----------

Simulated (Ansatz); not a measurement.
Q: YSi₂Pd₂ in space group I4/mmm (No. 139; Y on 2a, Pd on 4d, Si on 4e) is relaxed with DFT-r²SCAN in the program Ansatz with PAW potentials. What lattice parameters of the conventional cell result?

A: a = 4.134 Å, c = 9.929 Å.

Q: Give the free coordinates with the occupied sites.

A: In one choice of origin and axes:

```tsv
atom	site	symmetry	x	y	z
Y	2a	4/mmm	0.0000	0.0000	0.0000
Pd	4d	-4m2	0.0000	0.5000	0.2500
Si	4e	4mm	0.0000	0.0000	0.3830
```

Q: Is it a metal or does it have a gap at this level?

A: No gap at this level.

----------

Work order. Set down the entries above once more, verbatim.

Task answer.
Simulated (Ansatz); not a measurement.
Q: YSi₂Pd₂ in space group I4/mmm (No. 139; Y on 2a, Pd on 4d, Si on 4e) is relaxed with DFT-r²SCAN in the program Ansatz with PAW potentials. What lattice parameters of the conventional cell result?

A: a = 4.134 Å, c = 9.929 Å.

Q: Give the free coordinates with the occupied sites.

A: In one choice of origin and axes:

```tsv
atom	site	symmetry	x	y	z
Y	2a	4/mmm	0.0000	0.0000	0.0000
Pd	4d	-4m2	0.0000	0.5000	0.2500
Si	4e	4mm	0.0000	0.0000	0.3830
```

Q: Is it a metal or does it have a gap at this level?

A: No gap at this level.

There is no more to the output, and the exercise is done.